Brief
Exact copies of all records below are needed.

━━━ Data for analysis
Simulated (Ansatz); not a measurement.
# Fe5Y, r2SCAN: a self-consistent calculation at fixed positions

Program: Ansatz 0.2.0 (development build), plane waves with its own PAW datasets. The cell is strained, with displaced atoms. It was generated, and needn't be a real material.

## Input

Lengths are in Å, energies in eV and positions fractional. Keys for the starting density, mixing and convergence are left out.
━━━━━━

Result
Simulated (Ansatz); not a measurement.
# Fe5Y, r2SCAN: a self-consistent calculation at fixed positions

Program: Ansatz 0.2.0 (development build), plane waves with its own PAW datasets. The cell is strained, with displaced atoms. It was generated, and needn't be a real material.

## Input

Lengths are in Å, energies in eV and positions fractional. Keys for the starting density, mixing and convergence are left out.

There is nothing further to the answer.